****************************************
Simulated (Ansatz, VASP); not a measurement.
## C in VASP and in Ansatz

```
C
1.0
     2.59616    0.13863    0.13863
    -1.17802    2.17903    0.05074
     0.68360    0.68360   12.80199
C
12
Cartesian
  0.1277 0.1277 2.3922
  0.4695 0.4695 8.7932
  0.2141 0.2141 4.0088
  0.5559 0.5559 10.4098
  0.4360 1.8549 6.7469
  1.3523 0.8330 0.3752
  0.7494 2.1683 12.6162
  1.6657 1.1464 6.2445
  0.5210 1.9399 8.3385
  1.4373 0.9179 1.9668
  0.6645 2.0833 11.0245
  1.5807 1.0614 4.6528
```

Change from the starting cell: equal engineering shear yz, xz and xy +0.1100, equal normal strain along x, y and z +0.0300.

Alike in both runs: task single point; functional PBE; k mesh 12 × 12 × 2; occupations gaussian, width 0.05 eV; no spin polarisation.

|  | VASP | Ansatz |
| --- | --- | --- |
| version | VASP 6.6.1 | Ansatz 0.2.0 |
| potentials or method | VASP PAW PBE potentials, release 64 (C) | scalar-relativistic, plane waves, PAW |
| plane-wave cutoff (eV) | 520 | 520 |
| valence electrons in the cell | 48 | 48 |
****************************************

## ASSIGNMENT:
Taking the entries above, write out exactly the lines starting with the line containing "Change from the" and going on through the line containing "520 | 520 |", both included, and nothing else.

## YOUR SOLUTION:
Change from the starting cell: equal engineering shear yz, xz and xy +0.1100, equal normal strain along x, y and z +0.0300.

Alike in both runs: task single point; functional PBE; k mesh 12 × 12 × 2; occupations gaussian, width 0.05 eV; no spin polarisation.

|  | VASP | Ansatz |
| --- | --- | --- |
| version | VASP 6.6.1 | Ansatz 0.2.0 |
| potentials or method | VASP PAW PBE potentials, release 64 (C) | scalar-relativistic, plane waves, PAW |
| plane-wave cutoff (eV) | 520 | 520 |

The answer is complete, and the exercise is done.